● ● ●

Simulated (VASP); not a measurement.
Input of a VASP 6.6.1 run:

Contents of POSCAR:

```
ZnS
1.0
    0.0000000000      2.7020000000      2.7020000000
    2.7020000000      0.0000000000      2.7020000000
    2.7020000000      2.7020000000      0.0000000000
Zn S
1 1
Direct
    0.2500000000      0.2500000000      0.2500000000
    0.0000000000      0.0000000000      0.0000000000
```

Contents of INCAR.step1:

● ● ●

WORK REQUEST:
Retype the whole listing above. Please keep it exact.

WRITTEN SOLUTION:
Simulated (VASP); not a measurement.
Input of a VASP 6.6.1 run:

Contents of POSCAR:

```
ZnS
1.0
    0.0000000000      2.7020000000      2.7020000000
    2.7020000000      0.0000000000      2.7020000000
    2.7020000000      2.7020000000      0.0000000000
Zn S
1 1
Direct
    0.2500000000      0.2500000000      0.2500000000
    0.0000000000      0.0000000000      0.0000000000
```

Contents of INCAR.step1:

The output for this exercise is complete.